··········
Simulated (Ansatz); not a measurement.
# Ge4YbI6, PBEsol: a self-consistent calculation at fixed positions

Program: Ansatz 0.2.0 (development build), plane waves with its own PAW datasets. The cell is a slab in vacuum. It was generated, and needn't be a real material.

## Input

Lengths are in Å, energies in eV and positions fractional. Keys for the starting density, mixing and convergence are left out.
··········

◆ BRIEF
Exactly the lines from the start of the entries through the one bearing "Program: Ansatz 0.2.0" are to be output, with both ends included.

◆ ANSWER BOX
Simulated (Ansatz); not a measurement.
# Ge4YbI6, PBEsol: a self-consistent calculation at fixed positions

Program: Ansatz 0.2.0 (development build), plane waves with its own PAW datasets. The cell is a slab in vacuum. It was generated, and needn't be a real material.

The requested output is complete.